▶ _Input data_
□ □ □ □ □ □ □

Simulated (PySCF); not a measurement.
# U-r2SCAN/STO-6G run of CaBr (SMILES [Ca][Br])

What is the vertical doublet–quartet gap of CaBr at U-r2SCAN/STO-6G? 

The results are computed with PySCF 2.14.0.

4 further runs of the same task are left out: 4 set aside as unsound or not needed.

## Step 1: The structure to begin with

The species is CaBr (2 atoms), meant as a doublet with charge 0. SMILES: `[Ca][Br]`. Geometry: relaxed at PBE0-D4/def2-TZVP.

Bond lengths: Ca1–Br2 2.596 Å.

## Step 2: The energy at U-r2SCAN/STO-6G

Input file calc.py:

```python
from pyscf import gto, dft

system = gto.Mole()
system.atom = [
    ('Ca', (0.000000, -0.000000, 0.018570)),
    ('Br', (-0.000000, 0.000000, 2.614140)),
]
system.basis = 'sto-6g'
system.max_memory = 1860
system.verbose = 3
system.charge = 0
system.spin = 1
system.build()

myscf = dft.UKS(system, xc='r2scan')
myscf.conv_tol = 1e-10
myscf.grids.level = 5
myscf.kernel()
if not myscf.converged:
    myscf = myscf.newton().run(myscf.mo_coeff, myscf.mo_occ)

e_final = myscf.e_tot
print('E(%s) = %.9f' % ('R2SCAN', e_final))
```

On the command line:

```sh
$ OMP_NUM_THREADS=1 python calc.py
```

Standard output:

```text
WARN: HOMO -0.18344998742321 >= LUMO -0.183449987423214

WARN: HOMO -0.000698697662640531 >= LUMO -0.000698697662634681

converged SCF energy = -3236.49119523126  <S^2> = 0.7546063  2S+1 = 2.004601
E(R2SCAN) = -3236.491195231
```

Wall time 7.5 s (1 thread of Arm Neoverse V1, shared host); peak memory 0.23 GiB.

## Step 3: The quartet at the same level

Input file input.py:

□ □ □ □ □ □ □

▶ _Task item_
Reproduce the listing above exactly as far as the line with "The results are computed with PySCF 2.14.0.", that line included.

▶ _Reply_
Simulated (PySCF); not a measurement.
# U-r2SCAN/STO-6G run of CaBr (SMILES [Ca][Br])

What is the vertical doublet–quartet gap of CaBr at U-r2SCAN/STO-6G? 

The results are computed with PySCF 2.14.0.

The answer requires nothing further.